(Required action) Only the lines from the top of the following listing through the line with "width 0.15 eV" belong in your answer, exactly as written.

(Supplied information)
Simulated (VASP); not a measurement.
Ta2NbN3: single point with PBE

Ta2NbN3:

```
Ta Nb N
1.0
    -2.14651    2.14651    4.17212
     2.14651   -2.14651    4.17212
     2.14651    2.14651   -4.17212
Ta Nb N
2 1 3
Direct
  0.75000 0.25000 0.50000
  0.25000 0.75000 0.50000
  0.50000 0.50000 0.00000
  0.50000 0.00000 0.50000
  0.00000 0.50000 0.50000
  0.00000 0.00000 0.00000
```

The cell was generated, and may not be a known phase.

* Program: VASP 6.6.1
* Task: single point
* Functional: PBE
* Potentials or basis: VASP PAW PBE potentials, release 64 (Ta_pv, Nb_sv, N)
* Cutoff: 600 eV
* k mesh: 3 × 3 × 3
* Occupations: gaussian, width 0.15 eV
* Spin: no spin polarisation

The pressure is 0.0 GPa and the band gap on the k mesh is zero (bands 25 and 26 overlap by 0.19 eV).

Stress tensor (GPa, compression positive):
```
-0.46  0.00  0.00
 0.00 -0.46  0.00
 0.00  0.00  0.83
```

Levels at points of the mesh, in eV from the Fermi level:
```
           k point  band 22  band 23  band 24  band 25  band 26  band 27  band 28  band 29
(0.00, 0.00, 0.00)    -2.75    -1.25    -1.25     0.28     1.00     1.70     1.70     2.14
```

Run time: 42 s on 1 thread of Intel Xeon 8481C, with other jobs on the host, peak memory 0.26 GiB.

(Task result)
Simulated (VASP); not a measurement.
Ta2NbN3: single point with PBE

Ta2NbN3:

```
Ta Nb N
1.0
    -2.14651    2.14651    4.17212
     2.14651   -2.14651    4.17212
     2.14651    2.14651   -4.17212
Ta Nb N
2 1 3
Direct
  0.75000 0.25000 0.50000
  0.25000 0.75000 0.50000
  0.50000 0.50000 0.00000
  0.50000 0.00000 0.50000
  0.00000 0.50000 0.50000
  0.00000 0.00000 0.00000
```

The cell was generated, and may not be a known phase.

* Program: VASP 6.6.1
* Task: single point
* Functional: PBE
* Potentials or basis: VASP PAW PBE potentials, release 64 (Ta_pv, Nb_sv, N)
* Cutoff: 600 eV
* k mesh: 3 × 3 × 3
* Occupations: gaussian, width 0.15 eV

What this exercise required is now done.